◆ ASSIGNMENT: Look below for the line holding "## CaCdTeS with" and the line holding "Calculated with VASP". Transcribe exactly those lines and all lines between them, nothing more.

╔══

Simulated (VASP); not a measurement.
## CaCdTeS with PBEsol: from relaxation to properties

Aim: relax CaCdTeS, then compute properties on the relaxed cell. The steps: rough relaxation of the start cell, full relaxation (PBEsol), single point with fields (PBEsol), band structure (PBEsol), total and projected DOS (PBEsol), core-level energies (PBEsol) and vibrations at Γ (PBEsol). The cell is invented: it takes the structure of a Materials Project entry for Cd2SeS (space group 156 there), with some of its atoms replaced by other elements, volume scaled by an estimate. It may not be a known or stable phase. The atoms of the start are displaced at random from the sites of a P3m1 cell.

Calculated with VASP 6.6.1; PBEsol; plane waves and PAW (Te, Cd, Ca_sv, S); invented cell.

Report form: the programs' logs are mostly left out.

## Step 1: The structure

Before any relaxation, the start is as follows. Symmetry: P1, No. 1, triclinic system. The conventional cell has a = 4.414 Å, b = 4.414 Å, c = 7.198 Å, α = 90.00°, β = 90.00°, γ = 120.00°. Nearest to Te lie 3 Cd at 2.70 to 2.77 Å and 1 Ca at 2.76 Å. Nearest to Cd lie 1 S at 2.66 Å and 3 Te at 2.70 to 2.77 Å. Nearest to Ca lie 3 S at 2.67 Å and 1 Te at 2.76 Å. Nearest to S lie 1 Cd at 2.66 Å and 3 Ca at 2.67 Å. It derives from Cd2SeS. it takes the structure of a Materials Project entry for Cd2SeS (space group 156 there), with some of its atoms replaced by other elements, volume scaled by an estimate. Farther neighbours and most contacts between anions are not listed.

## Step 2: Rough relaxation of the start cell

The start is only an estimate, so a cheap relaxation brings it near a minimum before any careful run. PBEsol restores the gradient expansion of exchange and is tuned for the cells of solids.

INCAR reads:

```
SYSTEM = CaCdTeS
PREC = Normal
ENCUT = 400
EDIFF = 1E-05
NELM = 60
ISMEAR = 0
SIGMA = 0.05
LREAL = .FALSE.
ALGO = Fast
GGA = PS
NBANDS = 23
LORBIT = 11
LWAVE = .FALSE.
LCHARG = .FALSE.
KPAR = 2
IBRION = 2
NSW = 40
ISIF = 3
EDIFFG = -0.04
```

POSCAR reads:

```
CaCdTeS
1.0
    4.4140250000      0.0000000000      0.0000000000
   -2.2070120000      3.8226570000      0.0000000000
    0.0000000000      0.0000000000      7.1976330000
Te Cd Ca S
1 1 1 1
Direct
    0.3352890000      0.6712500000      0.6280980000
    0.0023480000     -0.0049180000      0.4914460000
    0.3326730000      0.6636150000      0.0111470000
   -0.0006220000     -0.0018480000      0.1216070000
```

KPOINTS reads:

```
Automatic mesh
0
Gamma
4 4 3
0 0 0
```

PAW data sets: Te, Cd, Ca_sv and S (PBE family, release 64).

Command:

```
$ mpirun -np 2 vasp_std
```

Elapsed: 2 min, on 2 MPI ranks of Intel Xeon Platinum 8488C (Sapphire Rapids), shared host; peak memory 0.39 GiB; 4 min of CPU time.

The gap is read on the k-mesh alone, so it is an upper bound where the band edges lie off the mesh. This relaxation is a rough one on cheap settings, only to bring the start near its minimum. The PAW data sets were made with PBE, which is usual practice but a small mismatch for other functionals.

╚══

◆ EXERCISE OUTPUT:
## CaCdTeS with PBEsol: from relaxation to properties

Aim: relax CaCdTeS, then compute properties on the relaxed cell. The steps: rough relaxation of the start cell, full relaxation (PBEsol), single point with fields (PBEsol), band structure (PBEsol), total and projected DOS (PBEsol), core-level energies (PBEsol) and vibrations at Γ (PBEsol). The cell is invented: it takes the structure of a Materials Project entry for Cd2SeS (space group 156 there), with some of its atoms replaced by other elements, volume scaled by an estimate. It may not be a known or stable phase. The atoms of the start are displaced at random from the sites of a P3m1 cell.

Calculated with VASP 6.6.1; PBEsol; plane waves and PAW (Te, Cd, Ca_sv, S); invented cell.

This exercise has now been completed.